Copy the first line of the material below and every later line through the line containing "# Hg4Ti4AsICa2, PBE: a", without any other output.

---+---
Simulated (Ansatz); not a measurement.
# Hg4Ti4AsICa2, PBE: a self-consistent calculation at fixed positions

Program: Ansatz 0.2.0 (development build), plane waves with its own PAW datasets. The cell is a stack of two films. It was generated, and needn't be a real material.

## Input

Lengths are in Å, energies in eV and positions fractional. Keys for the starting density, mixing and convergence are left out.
---+---

■ Answer box:
Simulated (Ansatz); not a measurement.
# Hg4Ti4AsICa2, PBE: a self-consistent calculation at fixed positions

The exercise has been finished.